(Information begins)

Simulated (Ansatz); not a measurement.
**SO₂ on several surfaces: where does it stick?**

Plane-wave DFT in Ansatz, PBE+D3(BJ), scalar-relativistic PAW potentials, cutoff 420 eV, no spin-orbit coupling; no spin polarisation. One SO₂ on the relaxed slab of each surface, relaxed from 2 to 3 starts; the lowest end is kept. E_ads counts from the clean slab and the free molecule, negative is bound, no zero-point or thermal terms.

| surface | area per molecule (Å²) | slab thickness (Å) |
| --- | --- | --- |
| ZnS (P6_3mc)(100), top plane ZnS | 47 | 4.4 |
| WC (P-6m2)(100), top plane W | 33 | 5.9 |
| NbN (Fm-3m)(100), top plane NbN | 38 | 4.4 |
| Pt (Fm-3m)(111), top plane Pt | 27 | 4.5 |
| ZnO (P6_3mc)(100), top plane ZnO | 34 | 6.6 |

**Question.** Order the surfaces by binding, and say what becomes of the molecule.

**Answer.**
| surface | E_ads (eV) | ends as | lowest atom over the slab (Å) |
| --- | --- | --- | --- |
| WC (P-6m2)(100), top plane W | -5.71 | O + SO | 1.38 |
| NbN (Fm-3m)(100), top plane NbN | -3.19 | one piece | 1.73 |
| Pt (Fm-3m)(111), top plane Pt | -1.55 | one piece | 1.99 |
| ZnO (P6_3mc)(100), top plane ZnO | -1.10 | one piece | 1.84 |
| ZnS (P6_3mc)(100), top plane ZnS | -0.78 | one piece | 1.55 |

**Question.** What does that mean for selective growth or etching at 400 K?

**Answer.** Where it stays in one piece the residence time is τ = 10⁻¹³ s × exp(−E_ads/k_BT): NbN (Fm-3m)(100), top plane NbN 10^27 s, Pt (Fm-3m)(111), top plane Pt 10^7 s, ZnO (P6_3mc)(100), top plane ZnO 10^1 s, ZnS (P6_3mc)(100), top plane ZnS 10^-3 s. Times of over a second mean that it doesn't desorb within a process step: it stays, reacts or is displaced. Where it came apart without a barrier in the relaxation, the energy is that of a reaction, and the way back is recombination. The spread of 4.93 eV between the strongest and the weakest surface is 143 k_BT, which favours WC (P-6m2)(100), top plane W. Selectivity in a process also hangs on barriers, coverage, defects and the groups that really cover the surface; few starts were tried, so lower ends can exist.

(Information ends)

## Work request:
Lines to set down from above: the line with "Plane-wave DFT in", the line with "W | 33 | 5.9 |", and every line between, each exactly as written.

## Exercise solution:
Plane-wave DFT in Ansatz, PBE+D3(BJ), scalar-relativistic PAW potentials, cutoff 420 eV, no spin-orbit coupling; no spin polarisation. One SO₂ on the relaxed slab of each surface, relaxed from 2 to 3 starts; the lowest end is kept. E_ads counts from the clean slab and the free molecule, negative is bound, no zero-point or thermal terms.

| surface | area per molecule (Å²) | slab thickness (Å) |
| --- | --- | --- |
| ZnS (P6_3mc)(100), top plane ZnS | 47 | 4.4 |
| WC (P-6m2)(100), top plane W | 33 | 5.9 |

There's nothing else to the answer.